Record extracts Block Start

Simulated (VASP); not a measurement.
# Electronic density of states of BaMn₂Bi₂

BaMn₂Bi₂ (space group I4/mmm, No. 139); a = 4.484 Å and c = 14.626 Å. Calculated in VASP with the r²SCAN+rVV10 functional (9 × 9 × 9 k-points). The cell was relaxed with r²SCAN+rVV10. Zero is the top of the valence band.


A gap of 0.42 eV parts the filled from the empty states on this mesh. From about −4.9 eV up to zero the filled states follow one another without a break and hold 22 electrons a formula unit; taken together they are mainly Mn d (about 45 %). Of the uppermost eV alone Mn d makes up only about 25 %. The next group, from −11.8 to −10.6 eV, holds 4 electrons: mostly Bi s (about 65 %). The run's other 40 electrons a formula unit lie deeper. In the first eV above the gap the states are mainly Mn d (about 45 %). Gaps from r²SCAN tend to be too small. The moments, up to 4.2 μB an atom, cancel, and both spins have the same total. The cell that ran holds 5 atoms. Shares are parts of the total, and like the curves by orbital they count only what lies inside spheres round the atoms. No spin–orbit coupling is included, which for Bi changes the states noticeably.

Record extracts Block End

Required action
Using the data above, extract exactly the lines from the one that holds "# Electronic density of states of BaMn₂Bi₂" to the one that holds "BaMn₂Bi₂ (space group", both ends included, and no others.

Exercise answer
# Electronic density of states of BaMn₂Bi₂

BaMn₂Bi₂ (space group I4/mmm, No. 139); a = 4.484 Å and c = 14.626 Å. Calculated in VASP with the r²SCAN+rVV10 functional (9 × 9 × 9 k-points). The cell was relaxed with r²SCAN+rVV10. Zero is the top of the valence band.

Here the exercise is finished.